## ACTIVITY
Set down all of the records word for word.

## DATA LISTING
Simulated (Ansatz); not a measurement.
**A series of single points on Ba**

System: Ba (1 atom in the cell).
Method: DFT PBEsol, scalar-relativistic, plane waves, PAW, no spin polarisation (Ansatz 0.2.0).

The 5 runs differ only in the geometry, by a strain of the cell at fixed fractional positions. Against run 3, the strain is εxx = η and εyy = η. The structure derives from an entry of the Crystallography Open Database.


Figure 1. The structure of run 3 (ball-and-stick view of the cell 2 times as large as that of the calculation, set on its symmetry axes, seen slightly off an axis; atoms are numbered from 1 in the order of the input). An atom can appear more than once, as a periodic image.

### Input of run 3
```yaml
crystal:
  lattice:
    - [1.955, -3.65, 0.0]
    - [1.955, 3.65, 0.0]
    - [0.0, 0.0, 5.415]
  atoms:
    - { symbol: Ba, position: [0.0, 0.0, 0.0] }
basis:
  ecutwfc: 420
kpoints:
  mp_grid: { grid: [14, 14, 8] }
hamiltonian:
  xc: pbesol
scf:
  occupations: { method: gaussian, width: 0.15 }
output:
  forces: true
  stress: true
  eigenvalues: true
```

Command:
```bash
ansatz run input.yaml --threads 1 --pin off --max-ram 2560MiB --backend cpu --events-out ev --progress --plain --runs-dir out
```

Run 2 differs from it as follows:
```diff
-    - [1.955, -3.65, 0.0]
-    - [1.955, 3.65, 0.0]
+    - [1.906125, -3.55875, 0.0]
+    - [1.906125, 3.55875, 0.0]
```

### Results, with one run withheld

## EXERCISE ANSWER
Simulated (Ansatz); not a measurement.
**A series of single points on Ba**

System: Ba (1 atom in the cell).
Method: DFT PBEsol, scalar-relativistic, plane waves, PAW, no spin polarisation (Ansatz 0.2.0).

The 5 runs differ only in the geometry, by a strain of the cell at fixed fractional positions. Against run 3, the strain is εxx = η and εyy = η. The structure derives from an entry of the Crystallography Open Database.


Figure 1. The structure of run 3 (ball-and-stick view of the cell 2 times as large as that of the calculation, set on its symmetry axes, seen slightly off an axis; atoms are numbered from 1 in the order of the input). An atom can appear more than once, as a periodic image.

### Input of run 3
```yaml
crystal:
  lattice:
    - [1.955, -3.65, 0.0]
    - [1.955, 3.65, 0.0]
    - [0.0, 0.0, 5.415]
  atoms:
    - { symbol: Ba, position: [0.0, 0.0, 0.0] }
basis:
  ecutwfc: 420
kpoints:
  mp_grid: { grid: [14, 14, 8] }
hamiltonian:
  xc: pbesol
scf:
  occupations: { method: gaussian, width: 0.15 }
output:
  forces: true
  stress: true
  eigenvalues: true
```

Command:
```bash
ansatz run input.yaml --threads 1 --pin off --max-ram 2560MiB --backend cpu --events-out ev --progress --plain --runs-dir out
```

Run 2 differs from it as follows:
```diff
-    - [1.955, -3.65, 0.0]
-    - [1.955, 3.65, 0.0]
+    - [1.906125, -3.55875, 0.0]
+    - [1.906125, 3.55875, 0.0]
```

### Results, with one run withheld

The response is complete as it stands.